BRIEF:
Everything from the first line of the records below through the line containing "A dipole layer" is to be retyped exactly; leave out the rest.

SOURCE MATERIAL:
================
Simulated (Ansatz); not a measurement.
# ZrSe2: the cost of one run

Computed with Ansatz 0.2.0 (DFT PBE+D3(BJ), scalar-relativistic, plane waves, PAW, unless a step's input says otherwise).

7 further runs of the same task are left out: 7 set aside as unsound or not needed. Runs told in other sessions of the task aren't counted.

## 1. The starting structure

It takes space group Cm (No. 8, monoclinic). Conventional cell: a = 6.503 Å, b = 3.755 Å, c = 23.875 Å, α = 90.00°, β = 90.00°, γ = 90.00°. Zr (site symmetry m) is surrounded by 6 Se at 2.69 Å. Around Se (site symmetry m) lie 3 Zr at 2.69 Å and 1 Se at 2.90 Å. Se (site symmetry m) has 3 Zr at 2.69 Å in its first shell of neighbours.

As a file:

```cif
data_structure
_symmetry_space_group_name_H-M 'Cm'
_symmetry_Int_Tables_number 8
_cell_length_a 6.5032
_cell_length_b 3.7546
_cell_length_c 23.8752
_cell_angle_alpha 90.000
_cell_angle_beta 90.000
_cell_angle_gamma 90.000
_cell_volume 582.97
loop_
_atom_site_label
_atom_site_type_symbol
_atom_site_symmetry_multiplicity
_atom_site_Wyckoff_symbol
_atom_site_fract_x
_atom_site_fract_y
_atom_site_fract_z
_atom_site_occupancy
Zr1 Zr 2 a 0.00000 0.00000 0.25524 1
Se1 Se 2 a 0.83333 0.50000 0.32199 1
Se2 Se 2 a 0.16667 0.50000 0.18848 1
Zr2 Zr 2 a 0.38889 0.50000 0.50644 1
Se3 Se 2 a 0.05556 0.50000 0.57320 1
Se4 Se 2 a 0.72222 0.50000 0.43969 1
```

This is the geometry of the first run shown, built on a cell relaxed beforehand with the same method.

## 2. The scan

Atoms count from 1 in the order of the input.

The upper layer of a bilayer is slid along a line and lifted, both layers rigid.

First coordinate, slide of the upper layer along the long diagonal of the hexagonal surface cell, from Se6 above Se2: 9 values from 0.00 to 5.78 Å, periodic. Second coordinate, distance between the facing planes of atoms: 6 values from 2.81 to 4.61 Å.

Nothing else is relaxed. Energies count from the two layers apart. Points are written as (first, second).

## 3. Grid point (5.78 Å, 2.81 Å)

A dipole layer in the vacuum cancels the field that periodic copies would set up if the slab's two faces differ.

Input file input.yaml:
================

SOLUTION:
Simulated (Ansatz); not a measurement.
# ZrSe2: the cost of one run

Computed with Ansatz 0.2.0 (DFT PBE+D3(BJ), scalar-relativistic, plane waves, PAW, unless a step's input says otherwise).

7 further runs of the same task are left out: 7 set aside as unsound or not needed. Runs told in other sessions of the task aren't counted.

## 1. The starting structure

It takes space group Cm (No. 8, monoclinic). Conventional cell: a = 6.503 Å, b = 3.755 Å, c = 23.875 Å, α = 90.00°, β = 90.00°, γ = 90.00°. Zr (site symmetry m) is surrounded by 6 Se at 2.69 Å. Around Se (site symmetry m) lie 3 Zr at 2.69 Å and 1 Se at 2.90 Å. Se (site symmetry m) has 3 Zr at 2.69 Å in its first shell of neighbours.

As a file:

```cif
data_structure
_symmetry_space_group_name_H-M 'Cm'
_symmetry_Int_Tables_number 8
_cell_length_a 6.5032
_cell_length_b 3.7546
_cell_length_c 23.8752
_cell_angle_alpha 90.000
_cell_angle_beta 90.000
_cell_angle_gamma 90.000
_cell_volume 582.97
loop_
_atom_site_label
_atom_site_type_symbol
_atom_site_symmetry_multiplicity
_atom_site_Wyckoff_symbol
_atom_site_fract_x
_atom_site_fract_y
_atom_site_fract_z
_atom_site_occupancy
Zr1 Zr 2 a 0.00000 0.00000 0.25524 1
Se1 Se 2 a 0.83333 0.50000 0.32199 1
Se2 Se 2 a 0.16667 0.50000 0.18848 1
Zr2 Zr 2 a 0.38889 0.50000 0.50644 1
Se3 Se 2 a 0.05556 0.50000 0.57320 1
Se4 Se 2 a 0.72222 0.50000 0.43969 1
```

This is the geometry of the first run shown, built on a cell relaxed beforehand with the same method.

## 2. The scan

Atoms count from 1 in the order of the input.

The upper layer of a bilayer is slid along a line and lifted, both layers rigid.

First coordinate, slide of the upper layer along the long diagonal of the hexagonal surface cell, from Se6 above Se2: 9 values from 0.00 to 5.78 Å, periodic. Second coordinate, distance between the facing planes of atoms: 6 values from 2.81 to 4.61 Å.

Nothing else is relaxed. Energies count from the two layers apart. Points are written as (first, second).

## 3. Grid point (5.78 Å, 2.81 Å)

A dipole layer in the vacuum cancels the field that periodic copies would set up if the slab's two faces differ.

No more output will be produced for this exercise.